### Assignment
Every entry below is to be retyped exactly as it stands.

Provided information: Begin

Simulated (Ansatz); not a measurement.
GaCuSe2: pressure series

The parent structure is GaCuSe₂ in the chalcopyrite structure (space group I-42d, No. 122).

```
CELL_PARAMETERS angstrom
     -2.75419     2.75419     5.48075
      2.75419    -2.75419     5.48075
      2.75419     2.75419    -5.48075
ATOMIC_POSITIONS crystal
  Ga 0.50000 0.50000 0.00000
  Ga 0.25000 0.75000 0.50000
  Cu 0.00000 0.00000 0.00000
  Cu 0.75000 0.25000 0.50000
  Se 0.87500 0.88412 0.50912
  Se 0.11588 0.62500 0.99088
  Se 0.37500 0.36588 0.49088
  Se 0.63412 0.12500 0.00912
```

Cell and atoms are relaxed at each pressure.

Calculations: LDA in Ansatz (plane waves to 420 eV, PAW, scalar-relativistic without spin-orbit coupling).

Provided information: End

### Worked solution
Simulated (Ansatz); not a measurement.
GaCuSe2: pressure series

The parent structure is GaCuSe₂ in the chalcopyrite structure (space group I-42d, No. 122).

```
CELL_PARAMETERS angstrom
     -2.75419     2.75419     5.48075
      2.75419    -2.75419     5.48075
      2.75419     2.75419    -5.48075
ATOMIC_POSITIONS crystal
  Ga 0.50000 0.50000 0.00000
  Ga 0.25000 0.75000 0.50000
  Cu 0.00000 0.00000 0.00000
  Cu 0.75000 0.25000 0.50000
  Se 0.87500 0.88412 0.50912
  Se 0.11588 0.62500 0.99088
  Se 0.37500 0.36588 0.49088
  Se 0.63412 0.12500 0.00912
```

Cell and atoms are relaxed at each pressure.

Calculations: LDA in Ansatz (plane waves to 420 eV, PAW, scalar-relativistic without spin-orbit coupling).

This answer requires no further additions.